An exact, complete copy of the entries is what is needed.

╔══

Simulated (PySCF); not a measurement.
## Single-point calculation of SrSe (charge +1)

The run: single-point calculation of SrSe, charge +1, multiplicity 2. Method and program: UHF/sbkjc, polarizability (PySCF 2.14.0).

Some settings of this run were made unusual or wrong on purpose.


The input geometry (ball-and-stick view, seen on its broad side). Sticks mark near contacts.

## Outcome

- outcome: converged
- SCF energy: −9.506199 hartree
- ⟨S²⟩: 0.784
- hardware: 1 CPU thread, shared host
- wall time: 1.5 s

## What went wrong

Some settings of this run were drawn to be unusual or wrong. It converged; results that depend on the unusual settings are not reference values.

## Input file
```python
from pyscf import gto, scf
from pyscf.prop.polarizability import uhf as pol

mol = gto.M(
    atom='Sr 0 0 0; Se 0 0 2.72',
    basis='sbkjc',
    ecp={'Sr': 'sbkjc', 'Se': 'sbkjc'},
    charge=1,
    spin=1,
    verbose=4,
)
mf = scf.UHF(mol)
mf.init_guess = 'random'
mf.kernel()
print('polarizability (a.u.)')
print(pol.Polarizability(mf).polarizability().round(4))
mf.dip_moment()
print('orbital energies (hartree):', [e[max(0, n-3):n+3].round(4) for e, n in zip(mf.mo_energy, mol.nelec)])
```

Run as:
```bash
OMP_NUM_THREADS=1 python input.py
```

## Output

╚══

→ **EXERCISE ANSWER**:
Simulated (PySCF); not a measurement.
## Single-point calculation of SrSe (charge +1)

The run: single-point calculation of SrSe, charge +1, multiplicity 2. Method and program: UHF/sbkjc, polarizability (PySCF 2.14.0).

Some settings of this run were made unusual or wrong on purpose.


The input geometry (ball-and-stick view, seen on its broad side). Sticks mark near contacts.

## Outcome

- outcome: converged
- SCF energy: −9.506199 hartree
- ⟨S²⟩: 0.784
- hardware: 1 CPU thread, shared host
- wall time: 1.5 s

## What went wrong

Some settings of this run were drawn to be unusual or wrong. It converged; results that depend on the unusual settings are not reference values.

## Input file
```python
from pyscf import gto, scf
from pyscf.prop.polarizability import uhf as pol

mol = gto.M(
    atom='Sr 0 0 0; Se 0 0 2.72',
    basis='sbkjc',
    ecp={'Sr': 'sbkjc', 'Se': 'sbkjc'},
    charge=1,
    spin=1,
    verbose=4,
)
mf = scf.UHF(mol)
mf.init_guess = 'random'
mf.kernel()
print('polarizability (a.u.)')
print(pol.Polarizability(mf).polarizability().round(4))
mf.dip_moment()
print('orbital energies (hartree):', [e[max(0, n-3):n+3].round(4) for e, n in zip(mf.mo_energy, mol.nelec)])
```

Run as:
```bash
OMP_NUM_THREADS=1 python input.py
```

## Output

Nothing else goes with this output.